## TASK ITEM
All the data should be printed again exactly as written.

(Beginning of INPUT DATA)

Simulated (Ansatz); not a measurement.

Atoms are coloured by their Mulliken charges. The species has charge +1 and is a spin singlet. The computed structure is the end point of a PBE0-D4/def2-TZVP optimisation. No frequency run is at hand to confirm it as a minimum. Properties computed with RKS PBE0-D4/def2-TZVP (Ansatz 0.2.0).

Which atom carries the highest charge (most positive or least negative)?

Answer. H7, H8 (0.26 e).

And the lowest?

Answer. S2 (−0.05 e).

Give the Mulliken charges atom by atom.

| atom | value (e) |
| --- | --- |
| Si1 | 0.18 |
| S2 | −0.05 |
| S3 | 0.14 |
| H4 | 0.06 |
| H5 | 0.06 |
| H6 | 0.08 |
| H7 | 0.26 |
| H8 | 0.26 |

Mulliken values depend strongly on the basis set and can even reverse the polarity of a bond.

(End of INPUT DATA)

## WRITTEN ANSWER
Simulated (Ansatz); not a measurement.

Atoms are coloured by their Mulliken charges. The species has charge +1 and is a spin singlet. The computed structure is the end point of a PBE0-D4/def2-TZVP optimisation. No frequency run is at hand to confirm it as a minimum. Properties computed with RKS PBE0-D4/def2-TZVP (Ansatz 0.2.0).

Which atom carries the highest charge (most positive or least negative)?

Answer. H7, H8 (0.26 e).

And the lowest?

Answer. S2 (−0.05 e).

Give the Mulliken charges atom by atom.

| atom | value (e) |
| --- | --- |
| Si1 | 0.18 |
| S2 | −0.05 |
| S3 | 0.14 |
| H4 | 0.06 |
| H5 | 0.06 |
| H6 | 0.08 |
| H7 | 0.26 |
| H8 | 0.26 |

Mulliken values depend strongly on the basis set and can even reverse the polarity of a bond.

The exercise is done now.